▸ WORK ITEM:
The line containing "Answer: ferromagnetic, net" marks the end: write out exactly every line from the first line of the data below through that line, and only those.

*** Begin section ***
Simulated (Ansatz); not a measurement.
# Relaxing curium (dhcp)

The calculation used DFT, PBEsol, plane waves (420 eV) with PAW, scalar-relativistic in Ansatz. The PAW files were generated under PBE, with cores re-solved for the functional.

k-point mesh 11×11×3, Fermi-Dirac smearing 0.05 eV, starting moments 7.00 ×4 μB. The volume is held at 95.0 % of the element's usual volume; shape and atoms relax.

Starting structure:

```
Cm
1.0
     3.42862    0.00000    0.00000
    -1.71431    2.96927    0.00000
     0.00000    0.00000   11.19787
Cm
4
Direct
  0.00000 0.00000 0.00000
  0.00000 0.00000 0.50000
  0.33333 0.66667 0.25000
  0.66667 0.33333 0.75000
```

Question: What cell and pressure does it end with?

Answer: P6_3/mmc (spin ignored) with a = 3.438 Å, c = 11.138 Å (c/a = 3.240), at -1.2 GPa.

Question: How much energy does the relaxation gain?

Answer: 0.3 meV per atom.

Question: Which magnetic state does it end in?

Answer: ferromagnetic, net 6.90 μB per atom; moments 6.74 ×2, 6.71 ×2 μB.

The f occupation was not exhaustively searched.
*** End section ***

▸ ANSWER SPACE:
Simulated (Ansatz); not a measurement.
# Relaxing curium (dhcp)

The calculation used DFT, PBEsol, plane waves (420 eV) with PAW, scalar-relativistic in Ansatz. The PAW files were generated under PBE, with cores re-solved for the functional.

k-point mesh 11×11×3, Fermi-Dirac smearing 0.05 eV, starting moments 7.00 ×4 μB. The volume is held at 95.0 % of the element's usual volume; shape and atoms relax.

Starting structure:

```
Cm
1.0
     3.42862    0.00000    0.00000
    -1.71431    2.96927    0.00000
     0.00000    0.00000   11.19787
Cm
4
Direct
  0.00000 0.00000 0.00000
  0.00000 0.00000 0.50000
  0.33333 0.66667 0.25000
  0.66667 0.33333 0.75000
```

Question: What cell and pressure does it end with?

Answer: P6_3/mmc (spin ignored) with a = 3.438 Å, c = 11.138 Å (c/a = 3.240), at -1.2 GPa.

Question: How much energy does the relaxation gain?

Answer: 0.3 meV per atom.

Question: Which magnetic state does it end in?

Answer: ferromagnetic, net 6.90 μB per atom; moments 6.74 ×2, 6.71 ×2 μB.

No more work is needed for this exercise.